━━━ Data for analysis ━━━

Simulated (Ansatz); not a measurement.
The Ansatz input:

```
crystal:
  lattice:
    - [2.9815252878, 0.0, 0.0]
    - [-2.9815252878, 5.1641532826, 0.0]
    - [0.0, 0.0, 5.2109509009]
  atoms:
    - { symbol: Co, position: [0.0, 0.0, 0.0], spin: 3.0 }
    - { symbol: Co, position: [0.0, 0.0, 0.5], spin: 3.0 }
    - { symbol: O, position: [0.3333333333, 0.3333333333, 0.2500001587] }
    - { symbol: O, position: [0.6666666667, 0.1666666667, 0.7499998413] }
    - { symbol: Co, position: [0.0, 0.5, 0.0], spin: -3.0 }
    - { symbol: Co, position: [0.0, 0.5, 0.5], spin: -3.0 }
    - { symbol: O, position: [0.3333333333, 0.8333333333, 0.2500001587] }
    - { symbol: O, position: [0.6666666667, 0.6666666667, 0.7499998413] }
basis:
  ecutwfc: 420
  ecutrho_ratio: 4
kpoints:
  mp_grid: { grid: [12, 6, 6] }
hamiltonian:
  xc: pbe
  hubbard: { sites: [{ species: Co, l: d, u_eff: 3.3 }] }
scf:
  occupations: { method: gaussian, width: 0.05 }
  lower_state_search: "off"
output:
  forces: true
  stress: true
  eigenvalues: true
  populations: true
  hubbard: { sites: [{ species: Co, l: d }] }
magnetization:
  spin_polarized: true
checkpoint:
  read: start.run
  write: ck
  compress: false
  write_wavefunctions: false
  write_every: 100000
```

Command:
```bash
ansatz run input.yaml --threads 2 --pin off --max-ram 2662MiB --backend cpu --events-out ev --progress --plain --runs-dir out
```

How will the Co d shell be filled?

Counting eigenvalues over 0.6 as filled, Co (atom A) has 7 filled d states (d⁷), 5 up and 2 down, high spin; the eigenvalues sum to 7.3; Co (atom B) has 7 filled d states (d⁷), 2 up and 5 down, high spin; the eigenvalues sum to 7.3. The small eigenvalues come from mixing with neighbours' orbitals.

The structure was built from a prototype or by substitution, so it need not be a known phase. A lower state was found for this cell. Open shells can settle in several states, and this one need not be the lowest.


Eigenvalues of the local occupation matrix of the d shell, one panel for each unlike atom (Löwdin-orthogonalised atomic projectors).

━━━

* _Work instruction_:
From the records above, quote only the lines running from the line with "How will the Co d shell be filled?" to the line with "The structure was", both lines included.

* _Written response_:
How will the Co d shell be filled?

Counting eigenvalues over 0.6 as filled, Co (atom A) has 7 filled d states (d⁷), 5 up and 2 down, high spin; the eigenvalues sum to 7.3; Co (atom B) has 7 filled d states (d⁷), 2 up and 5 down, high spin; the eigenvalues sum to 7.3. The small eigenvalues come from mixing with neighbours' orbitals.

The structure was built from a prototype or by substitution, so it need not be a known phase. A lower state was found for this cell. Open shells can settle in several states, and this one need not be the lowest.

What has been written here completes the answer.